***** AVAILABLE DATA

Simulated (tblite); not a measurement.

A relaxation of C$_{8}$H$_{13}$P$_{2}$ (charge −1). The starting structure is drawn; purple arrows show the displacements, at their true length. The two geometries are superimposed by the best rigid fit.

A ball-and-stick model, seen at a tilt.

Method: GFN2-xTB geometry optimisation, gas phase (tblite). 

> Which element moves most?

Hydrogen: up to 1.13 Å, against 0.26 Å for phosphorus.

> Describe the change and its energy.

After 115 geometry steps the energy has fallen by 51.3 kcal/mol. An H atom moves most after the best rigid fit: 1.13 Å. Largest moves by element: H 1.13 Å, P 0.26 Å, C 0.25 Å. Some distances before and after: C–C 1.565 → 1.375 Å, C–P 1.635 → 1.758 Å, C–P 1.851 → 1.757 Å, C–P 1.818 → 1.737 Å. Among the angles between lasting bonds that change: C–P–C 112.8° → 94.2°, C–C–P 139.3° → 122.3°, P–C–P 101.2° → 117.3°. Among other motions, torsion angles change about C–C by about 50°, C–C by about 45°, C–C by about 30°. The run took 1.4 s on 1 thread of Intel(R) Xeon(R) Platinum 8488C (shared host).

**********

- _REQUIREMENT_
The entries are to be transcribed exactly, each line in full.

- _TASK RESULT_
Simulated (tblite); not a measurement.

A relaxation of C$_{8}$H$_{13}$P$_{2}$ (charge −1). The starting structure is drawn; purple arrows show the displacements, at their true length. The two geometries are superimposed by the best rigid fit.

A ball-and-stick model, seen at a tilt.

Method: GFN2-xTB geometry optimisation, gas phase (tblite). 

> Which element moves most?

Hydrogen: up to 1.13 Å, against 0.26 Å for phosphorus.

> Describe the change and its energy.

After 115 geometry steps the energy has fallen by 51.3 kcal/mol. An H atom moves most after the best rigid fit: 1.13 Å. Largest moves by element: H 1.13 Å, P 0.26 Å, C 0.25 Å. Some distances before and after: C–C 1.565 → 1.375 Å, C–P 1.635 → 1.758 Å, C–P 1.851 → 1.757 Å, C–P 1.818 → 1.737 Å. Among the angles between lasting bonds that change: C–P–C 112.8° → 94.2°, C–C–P 139.3° → 122.3°, P–C–P 101.2° → 117.3°. Among other motions, torsion angles change about C–C by about 50°, C–C by about 45°, C–C by about 30°. The run took 1.4 s on 1 thread of Intel(R) Xeon(R) Platinum 8488C (shared host).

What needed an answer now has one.